■ ASSIGNMENT
Set down, please, without alteration, the lines of the entries below from the first through the one containing "The electronic bands computed".

■ THE DATA
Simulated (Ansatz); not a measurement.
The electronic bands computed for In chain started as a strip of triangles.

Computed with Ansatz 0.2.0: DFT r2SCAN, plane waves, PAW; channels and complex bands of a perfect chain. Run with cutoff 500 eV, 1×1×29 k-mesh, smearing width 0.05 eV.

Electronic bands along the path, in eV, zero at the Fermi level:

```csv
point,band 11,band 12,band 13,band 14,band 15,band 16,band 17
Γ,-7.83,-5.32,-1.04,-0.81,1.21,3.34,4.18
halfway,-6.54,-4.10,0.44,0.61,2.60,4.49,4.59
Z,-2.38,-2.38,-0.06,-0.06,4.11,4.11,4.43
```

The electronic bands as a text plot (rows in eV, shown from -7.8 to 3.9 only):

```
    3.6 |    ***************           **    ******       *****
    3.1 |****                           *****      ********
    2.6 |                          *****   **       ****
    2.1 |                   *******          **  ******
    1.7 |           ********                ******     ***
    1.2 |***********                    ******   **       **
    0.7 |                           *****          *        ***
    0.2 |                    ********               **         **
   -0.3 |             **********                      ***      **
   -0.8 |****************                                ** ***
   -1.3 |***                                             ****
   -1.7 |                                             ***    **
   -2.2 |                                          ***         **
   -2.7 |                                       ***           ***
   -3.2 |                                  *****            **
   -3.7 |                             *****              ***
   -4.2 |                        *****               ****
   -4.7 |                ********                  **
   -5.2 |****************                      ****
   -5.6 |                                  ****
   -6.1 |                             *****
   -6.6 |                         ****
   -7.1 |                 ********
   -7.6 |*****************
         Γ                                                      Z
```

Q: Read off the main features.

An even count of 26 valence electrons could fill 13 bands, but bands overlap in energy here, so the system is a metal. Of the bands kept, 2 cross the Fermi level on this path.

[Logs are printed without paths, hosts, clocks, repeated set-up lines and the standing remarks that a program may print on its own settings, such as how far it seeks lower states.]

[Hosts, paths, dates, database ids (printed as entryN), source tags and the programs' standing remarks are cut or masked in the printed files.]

■ TASK OUTPUT
Simulated (Ansatz); not a measurement.
The electronic bands computed for In chain started as a strip of triangles.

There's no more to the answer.